Required action
Nothing in the entries may differ when you return them.

■ ■ ■ ■ ■ ■ ■

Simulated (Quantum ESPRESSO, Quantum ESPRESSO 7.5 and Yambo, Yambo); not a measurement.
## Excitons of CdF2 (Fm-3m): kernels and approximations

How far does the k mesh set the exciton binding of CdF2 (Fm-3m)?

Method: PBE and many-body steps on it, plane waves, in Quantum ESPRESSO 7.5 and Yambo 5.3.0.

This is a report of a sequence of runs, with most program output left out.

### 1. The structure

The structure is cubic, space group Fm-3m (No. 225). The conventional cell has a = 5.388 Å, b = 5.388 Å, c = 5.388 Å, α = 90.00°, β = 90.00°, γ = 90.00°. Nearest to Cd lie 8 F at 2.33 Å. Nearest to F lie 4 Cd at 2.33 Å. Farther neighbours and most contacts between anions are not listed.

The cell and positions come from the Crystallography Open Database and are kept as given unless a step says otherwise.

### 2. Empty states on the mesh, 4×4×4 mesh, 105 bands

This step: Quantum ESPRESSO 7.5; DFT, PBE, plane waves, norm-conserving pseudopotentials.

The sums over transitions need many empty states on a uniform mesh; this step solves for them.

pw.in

■ ■ ■ ■ ■ ■ ■

Exercise answer
Simulated (Quantum ESPRESSO, Quantum ESPRESSO 7.5 and Yambo, Yambo); not a measurement.
## Excitons of CdF2 (Fm-3m): kernels and approximations

How far does the k mesh set the exciton binding of CdF2 (Fm-3m)?

Method: PBE and many-body steps on it, plane waves, in Quantum ESPRESSO 7.5 and Yambo 5.3.0.

This is a report of a sequence of runs, with most program output left out.

### 1. The structure

The structure is cubic, space group Fm-3m (No. 225). The conventional cell has a = 5.388 Å, b = 5.388 Å, c = 5.388 Å, α = 90.00°, β = 90.00°, γ = 90.00°. Nearest to Cd lie 8 F at 2.33 Å. Nearest to F lie 4 Cd at 2.33 Å. Farther neighbours and most contacts between anions are not listed.

The cell and positions come from the Crystallography Open Database and are kept as given unless a step says otherwise.

### 2. Empty states on the mesh, 4×4×4 mesh, 105 bands

This step: Quantum ESPRESSO 7.5; DFT, PBE, plane waves, norm-conserving pseudopotentials.

The sums over transitions need many empty states on a uniform mesh; this step solves for them.

pw.in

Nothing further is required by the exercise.